ASSIGNMENT
Leave every entry as it is and write the data out in full.

DATASET ENTRIES
━━━━

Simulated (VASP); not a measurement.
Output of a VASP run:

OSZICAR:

━━━━

WRITTEN REPLY
Simulated (VASP); not a measurement.
Output of a VASP run:

OSZICAR:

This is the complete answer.